*Material shown:*
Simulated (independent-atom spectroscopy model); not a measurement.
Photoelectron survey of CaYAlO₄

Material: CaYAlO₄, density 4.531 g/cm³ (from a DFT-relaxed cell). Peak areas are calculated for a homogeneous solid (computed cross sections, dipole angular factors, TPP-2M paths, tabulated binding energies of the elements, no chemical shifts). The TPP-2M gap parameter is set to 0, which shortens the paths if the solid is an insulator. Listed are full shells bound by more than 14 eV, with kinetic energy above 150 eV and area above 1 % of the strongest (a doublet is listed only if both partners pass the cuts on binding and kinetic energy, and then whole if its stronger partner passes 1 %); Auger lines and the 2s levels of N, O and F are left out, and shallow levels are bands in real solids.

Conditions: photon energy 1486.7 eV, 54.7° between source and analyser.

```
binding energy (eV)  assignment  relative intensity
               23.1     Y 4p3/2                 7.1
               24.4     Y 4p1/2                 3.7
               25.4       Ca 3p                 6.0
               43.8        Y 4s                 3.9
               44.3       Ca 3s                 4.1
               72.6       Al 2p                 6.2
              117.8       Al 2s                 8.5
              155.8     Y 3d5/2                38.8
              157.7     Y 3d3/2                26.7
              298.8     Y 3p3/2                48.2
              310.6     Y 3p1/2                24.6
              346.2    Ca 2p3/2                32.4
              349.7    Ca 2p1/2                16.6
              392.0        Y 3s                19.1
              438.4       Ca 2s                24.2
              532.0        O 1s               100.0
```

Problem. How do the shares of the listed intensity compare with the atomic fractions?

*Action item:*
Nothing but an exact copy of the lines from the start of the entries through the line containing "Photoelectron survey of CaYAlO₄" belongs in the response.

*Answer box:*
Simulated (independent-atom spectroscopy model); not a measurement.
Photoelectron survey of CaYAlO₄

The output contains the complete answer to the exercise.